▶ [INFORMATION]
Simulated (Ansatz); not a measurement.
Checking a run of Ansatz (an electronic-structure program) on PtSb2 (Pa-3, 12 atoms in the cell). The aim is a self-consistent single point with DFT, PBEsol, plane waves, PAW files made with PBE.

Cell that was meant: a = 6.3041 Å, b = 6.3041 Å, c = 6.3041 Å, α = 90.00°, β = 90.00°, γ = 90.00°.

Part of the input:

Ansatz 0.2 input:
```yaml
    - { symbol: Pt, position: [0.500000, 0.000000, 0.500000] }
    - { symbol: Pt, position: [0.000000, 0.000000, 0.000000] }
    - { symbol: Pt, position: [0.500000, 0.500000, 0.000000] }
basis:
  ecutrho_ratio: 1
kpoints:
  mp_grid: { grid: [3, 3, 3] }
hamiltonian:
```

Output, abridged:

▶ [BRIEF]
A verbatim repeat of all the entries above is the required answer.

▶ [ANSWER AREA]
Simulated (Ansatz); not a measurement.
Checking a run of Ansatz (an electronic-structure program) on PtSb2 (Pa-3, 12 atoms in the cell). The aim is a self-consistent single point with DFT, PBEsol, plane waves, PAW files made with PBE.

Cell that was meant: a = 6.3041 Å, b = 6.3041 Å, c = 6.3041 Å, α = 90.00°, β = 90.00°, γ = 90.00°.

Part of the input:

Ansatz 0.2 input:
```yaml
    - { symbol: Pt, position: [0.500000, 0.000000, 0.500000] }
    - { symbol: Pt, position: [0.000000, 0.000000, 0.000000] }
    - { symbol: Pt, position: [0.500000, 0.500000, 0.000000] }
basis:
  ecutrho_ratio: 1
kpoints:
  mp_grid: { grid: [3, 3, 3] }
hamiltonian:
```

Output, abridged:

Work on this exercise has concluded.